Exercise:
Give back the data below exactly, with every line kept the same.

Data provided:
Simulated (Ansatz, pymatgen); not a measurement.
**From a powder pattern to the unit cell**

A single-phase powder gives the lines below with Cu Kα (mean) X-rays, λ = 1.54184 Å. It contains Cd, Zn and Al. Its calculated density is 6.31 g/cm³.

Exercise result:
Simulated (Ansatz, pymatgen); not a measurement.
**From a powder pattern to the unit cell**

A single-phase powder gives the lines below with Cu Kα (mean) X-rays, λ = 1.54184 Å. It contains Cd, Zn and Al. Its calculated density is 6.31 g/cm³.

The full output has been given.